◆ Activity
Return exactly the listing's lines, from its first line to the line holding "The database entry", ends included.

◆ Dataset
§

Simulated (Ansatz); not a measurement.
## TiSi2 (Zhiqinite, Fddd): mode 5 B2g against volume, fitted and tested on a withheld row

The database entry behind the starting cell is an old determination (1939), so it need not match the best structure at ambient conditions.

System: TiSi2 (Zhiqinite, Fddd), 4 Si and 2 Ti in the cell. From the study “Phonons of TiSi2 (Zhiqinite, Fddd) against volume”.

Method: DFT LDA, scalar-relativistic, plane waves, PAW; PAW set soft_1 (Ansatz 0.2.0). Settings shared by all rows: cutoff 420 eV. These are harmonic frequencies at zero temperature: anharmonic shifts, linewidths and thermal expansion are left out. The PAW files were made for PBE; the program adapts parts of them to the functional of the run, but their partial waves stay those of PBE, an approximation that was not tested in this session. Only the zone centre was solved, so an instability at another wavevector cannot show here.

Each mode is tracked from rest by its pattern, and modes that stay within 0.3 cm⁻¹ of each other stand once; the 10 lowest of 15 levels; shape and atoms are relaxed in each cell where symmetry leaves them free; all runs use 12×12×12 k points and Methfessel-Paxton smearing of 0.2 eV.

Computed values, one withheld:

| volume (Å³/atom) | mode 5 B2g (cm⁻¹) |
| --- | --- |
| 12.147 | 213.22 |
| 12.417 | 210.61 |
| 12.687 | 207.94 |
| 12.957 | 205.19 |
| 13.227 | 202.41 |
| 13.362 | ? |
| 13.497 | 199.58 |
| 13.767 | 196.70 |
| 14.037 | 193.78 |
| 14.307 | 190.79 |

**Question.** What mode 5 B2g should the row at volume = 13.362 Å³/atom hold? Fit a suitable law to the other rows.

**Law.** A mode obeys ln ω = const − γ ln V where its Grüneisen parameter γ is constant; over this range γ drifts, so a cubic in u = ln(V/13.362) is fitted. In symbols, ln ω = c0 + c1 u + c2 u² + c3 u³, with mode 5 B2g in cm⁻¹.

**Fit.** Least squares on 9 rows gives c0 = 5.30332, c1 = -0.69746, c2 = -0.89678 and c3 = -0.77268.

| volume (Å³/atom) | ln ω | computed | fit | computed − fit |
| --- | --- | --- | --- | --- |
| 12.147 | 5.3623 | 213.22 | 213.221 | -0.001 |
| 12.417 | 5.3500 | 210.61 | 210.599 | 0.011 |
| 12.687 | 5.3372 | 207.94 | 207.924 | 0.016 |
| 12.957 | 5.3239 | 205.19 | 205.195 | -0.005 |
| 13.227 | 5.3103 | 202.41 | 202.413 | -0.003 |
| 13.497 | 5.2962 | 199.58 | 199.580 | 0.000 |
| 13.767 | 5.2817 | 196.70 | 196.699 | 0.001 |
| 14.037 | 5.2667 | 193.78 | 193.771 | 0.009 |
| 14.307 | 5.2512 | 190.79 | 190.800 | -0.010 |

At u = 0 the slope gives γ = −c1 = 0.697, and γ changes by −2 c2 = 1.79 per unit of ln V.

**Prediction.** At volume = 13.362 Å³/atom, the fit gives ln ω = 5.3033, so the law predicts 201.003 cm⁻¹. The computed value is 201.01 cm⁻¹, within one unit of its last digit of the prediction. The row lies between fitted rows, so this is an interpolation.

§

◆ Task response
Simulated (Ansatz); not a measurement.
## TiSi2 (Zhiqinite, Fddd): mode 5 B2g against volume, fitted and tested on a withheld row

The database entry behind the starting cell is an old determination (1939), so it need not match the best structure at ambient conditions.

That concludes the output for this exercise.